***

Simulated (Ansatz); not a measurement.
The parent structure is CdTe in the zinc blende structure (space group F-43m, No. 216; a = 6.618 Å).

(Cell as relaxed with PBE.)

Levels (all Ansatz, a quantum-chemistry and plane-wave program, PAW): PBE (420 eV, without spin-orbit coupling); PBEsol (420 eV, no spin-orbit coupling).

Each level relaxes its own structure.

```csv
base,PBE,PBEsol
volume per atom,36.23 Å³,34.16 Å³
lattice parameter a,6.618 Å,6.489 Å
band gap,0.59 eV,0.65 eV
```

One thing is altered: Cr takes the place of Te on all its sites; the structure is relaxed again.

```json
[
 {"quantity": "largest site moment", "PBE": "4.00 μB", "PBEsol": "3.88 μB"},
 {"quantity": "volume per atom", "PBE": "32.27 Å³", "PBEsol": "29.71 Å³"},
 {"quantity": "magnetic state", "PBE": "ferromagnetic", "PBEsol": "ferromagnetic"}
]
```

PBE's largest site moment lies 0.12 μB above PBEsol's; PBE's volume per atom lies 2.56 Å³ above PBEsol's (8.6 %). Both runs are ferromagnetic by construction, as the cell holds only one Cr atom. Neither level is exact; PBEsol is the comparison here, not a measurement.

***

Work item: Copy out each line of the material above, word for word, from the first down to the line containing "(Cell as relaxed with PBE.)". Add nothing.

Task result:
Simulated (Ansatz); not a measurement.
The parent structure is CdTe in the zinc blende structure (space group F-43m, No. 216; a = 6.618 Å).

(Cell as relaxed with PBE.)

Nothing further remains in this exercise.